» **Record set**:
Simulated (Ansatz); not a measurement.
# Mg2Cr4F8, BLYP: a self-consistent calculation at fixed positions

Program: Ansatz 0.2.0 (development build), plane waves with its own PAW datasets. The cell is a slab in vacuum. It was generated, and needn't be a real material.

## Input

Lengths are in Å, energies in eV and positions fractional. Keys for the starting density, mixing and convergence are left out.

» **Assignment**: Print every entry exactly.

» **Your response**:
Simulated (Ansatz); not a measurement.
# Mg2Cr4F8, BLYP: a self-consistent calculation at fixed positions

Program: Ansatz 0.2.0 (development build), plane waves with its own PAW datasets. The cell is a slab in vacuum. It was generated, and needn't be a real material.

## Input

Lengths are in Å, energies in eV and positions fractional. Keys for the starting density, mixing and convergence are left out.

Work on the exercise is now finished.